## WORK ORDER
Nothing beyond the line containing "Model calculation of" should be printed; print each line exactly from the first line of the listing below through it.

## DATA EXTRACTS
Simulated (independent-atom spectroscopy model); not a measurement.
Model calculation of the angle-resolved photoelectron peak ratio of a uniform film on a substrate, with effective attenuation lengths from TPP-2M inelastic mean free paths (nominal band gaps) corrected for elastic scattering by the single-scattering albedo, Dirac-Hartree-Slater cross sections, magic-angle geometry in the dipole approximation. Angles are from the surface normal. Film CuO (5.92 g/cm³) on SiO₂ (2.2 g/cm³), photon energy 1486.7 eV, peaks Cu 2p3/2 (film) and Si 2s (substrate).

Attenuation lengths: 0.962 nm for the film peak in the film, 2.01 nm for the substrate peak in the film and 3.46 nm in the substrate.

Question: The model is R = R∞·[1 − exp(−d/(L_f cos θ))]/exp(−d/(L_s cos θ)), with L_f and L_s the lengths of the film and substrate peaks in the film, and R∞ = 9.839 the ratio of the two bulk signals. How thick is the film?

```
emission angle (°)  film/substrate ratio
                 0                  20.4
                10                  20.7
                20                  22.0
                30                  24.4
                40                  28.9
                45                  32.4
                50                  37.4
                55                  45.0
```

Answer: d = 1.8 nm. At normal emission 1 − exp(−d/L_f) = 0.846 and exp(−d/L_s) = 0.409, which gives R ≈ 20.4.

## WRITTEN SOLUTION
Simulated (independent-atom spectroscopy model); not a measurement.
Model calculation of the angle-resolved photoelectron peak ratio of a uniform film on a substrate, with effective attenuation lengths from TPP-2M inelastic mean free paths (nominal band gaps) corrected for elastic scattering by the single-scattering albedo, Dirac-Hartree-Slater cross sections, magic-angle geometry in the dipole approximation. Angles are from the surface normal. Film CuO (5.92 g/cm³) on SiO₂ (2.2 g/cm³), photon energy 1486.7 eV, peaks Cu 2p3/2 (film) and Si 2s (substrate).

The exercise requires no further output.